** Opening DATA block **

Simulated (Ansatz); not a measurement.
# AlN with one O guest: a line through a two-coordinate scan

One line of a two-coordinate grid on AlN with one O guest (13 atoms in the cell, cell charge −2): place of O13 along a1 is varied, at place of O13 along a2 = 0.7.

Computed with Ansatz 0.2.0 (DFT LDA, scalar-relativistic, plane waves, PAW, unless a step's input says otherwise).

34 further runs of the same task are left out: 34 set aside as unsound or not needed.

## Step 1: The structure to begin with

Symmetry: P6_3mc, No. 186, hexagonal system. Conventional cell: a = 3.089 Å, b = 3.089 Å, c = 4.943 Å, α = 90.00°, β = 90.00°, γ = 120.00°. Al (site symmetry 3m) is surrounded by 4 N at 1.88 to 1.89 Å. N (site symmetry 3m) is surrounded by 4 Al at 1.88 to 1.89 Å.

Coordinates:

** Closing DATA block **

ACTIVITY
All the records above need to be transcribed exactly and in full.

WRITTEN RESPONSE
Simulated (Ansatz); not a measurement.
# AlN with one O guest: a line through a two-coordinate scan

One line of a two-coordinate grid on AlN with one O guest (13 atoms in the cell, cell charge −2): place of O13 along a1 is varied, at place of O13 along a2 = 0.7.

Computed with Ansatz 0.2.0 (DFT LDA, scalar-relativistic, plane waves, PAW, unless a step's input says otherwise).

34 further runs of the same task are left out: 34 set aside as unsound or not needed.

## Step 1: The structure to begin with

Symmetry: P6_3mc, No. 186, hexagonal system. Conventional cell: a = 3.089 Å, b = 3.089 Å, c = 4.943 Å, α = 90.00°, β = 90.00°, γ = 120.00°. Al (site symmetry 3m) is surrounded by 4 N at 1.88 to 1.89 Å. N (site symmetry 3m) is surrounded by 4 Al at 1.88 to 1.89 Å.

Coordinates:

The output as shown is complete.